**Exercise**
Below are the records; restate word for word the lines from the first through the one containing "### 1 The system as given", and only those.

**Extracted entries**
════════════════════
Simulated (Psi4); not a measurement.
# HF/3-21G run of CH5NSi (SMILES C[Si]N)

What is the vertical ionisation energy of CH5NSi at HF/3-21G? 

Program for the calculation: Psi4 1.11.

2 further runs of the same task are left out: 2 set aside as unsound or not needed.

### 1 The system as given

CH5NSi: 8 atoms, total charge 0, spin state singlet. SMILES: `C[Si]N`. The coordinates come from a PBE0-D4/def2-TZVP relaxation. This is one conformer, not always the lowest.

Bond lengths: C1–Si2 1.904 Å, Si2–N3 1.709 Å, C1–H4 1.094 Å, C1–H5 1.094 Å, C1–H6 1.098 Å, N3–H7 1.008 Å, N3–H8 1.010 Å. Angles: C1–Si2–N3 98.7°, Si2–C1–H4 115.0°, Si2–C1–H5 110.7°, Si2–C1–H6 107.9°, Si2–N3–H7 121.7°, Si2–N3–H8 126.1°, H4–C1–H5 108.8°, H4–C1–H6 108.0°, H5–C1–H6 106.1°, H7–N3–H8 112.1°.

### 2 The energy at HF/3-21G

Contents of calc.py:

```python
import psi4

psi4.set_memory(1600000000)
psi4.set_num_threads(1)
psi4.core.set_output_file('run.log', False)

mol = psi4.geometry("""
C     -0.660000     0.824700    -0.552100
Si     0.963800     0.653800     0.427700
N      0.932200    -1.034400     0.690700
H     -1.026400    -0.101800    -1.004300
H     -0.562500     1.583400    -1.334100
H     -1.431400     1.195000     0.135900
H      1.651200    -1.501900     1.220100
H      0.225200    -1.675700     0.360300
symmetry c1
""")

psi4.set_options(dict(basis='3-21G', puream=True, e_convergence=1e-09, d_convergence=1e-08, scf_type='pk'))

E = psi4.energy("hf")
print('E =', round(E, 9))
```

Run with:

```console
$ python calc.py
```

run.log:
════════════════════

**Task output**
Simulated (Psi4); not a measurement.
# HF/3-21G run of CH5NSi (SMILES C[Si]N)

What is the vertical ionisation energy of CH5NSi at HF/3-21G? 

Program for the calculation: Psi4 1.11.

2 further runs of the same task are left out: 2 set aside as unsound or not needed.

### 1 The system as given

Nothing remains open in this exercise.